** Requirement **
Transcribe the full listing so that each line reads as it does in the original.

═════ Data extracts
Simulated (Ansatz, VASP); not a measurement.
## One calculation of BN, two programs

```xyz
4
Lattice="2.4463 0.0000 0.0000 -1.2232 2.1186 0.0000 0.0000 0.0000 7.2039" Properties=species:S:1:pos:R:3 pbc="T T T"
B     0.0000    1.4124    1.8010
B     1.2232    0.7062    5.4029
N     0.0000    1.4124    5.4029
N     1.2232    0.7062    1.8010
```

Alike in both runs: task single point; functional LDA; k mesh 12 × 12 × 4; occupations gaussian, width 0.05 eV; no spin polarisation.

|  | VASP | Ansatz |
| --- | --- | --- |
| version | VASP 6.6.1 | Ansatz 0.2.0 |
══════════

** Answer section **
Simulated (Ansatz, VASP); not a measurement.
## One calculation of BN, two programs

```xyz
4
Lattice="2.4463 0.0000 0.0000 -1.2232 2.1186 0.0000 0.0000 0.0000 7.2039" Properties=species:S:1:pos:R:3 pbc="T T T"
B     0.0000    1.4124    1.8010
B     1.2232    0.7062    5.4029
N     0.0000    1.4124    5.4029
N     1.2232    0.7062    1.8010
```

Alike in both runs: task single point; functional LDA; k mesh 12 × 12 × 4; occupations gaussian, width 0.05 eV; no spin polarisation.

|  | VASP | Ansatz |
| --- | --- | --- |
| version | VASP 6.6.1 | Ansatz 0.2.0 |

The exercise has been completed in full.